:: EXCERPTED RECORDS ::
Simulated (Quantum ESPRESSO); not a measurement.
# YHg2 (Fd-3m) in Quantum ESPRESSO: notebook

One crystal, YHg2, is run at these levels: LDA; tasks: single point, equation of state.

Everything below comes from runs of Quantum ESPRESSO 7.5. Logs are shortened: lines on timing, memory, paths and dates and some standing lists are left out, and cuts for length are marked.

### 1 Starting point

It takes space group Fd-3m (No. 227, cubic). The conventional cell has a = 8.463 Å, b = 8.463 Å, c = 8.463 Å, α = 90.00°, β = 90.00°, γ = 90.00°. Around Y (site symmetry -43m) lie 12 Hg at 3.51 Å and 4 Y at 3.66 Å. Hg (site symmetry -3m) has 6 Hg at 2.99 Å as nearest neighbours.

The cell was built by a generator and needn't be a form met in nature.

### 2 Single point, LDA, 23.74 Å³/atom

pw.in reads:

:: WORK INSTRUCTION ::
Please set down all the data word for word.

:: WRITTEN SOLUTION ::
Simulated (Quantum ESPRESSO); not a measurement.
# YHg2 (Fd-3m) in Quantum ESPRESSO: notebook

One crystal, YHg2, is run at these levels: LDA; tasks: single point, equation of state.

Everything below comes from runs of Quantum ESPRESSO 7.5. Logs are shortened: lines on timing, memory, paths and dates and some standing lists are left out, and cuts for length are marked.

### 1 Starting point

It takes space group Fd-3m (No. 227, cubic). The conventional cell has a = 8.463 Å, b = 8.463 Å, c = 8.463 Å, α = 90.00°, β = 90.00°, γ = 90.00°. Around Y (site symmetry -43m) lie 12 Hg at 3.51 Å and 4 Y at 3.66 Å. Hg (site symmetry -3m) has 6 Hg at 2.99 Å as nearest neighbours.

The cell was built by a generator and needn't be a form met in nature.

### 2 Single point, LDA, 23.74 Å³/atom

pw.in reads:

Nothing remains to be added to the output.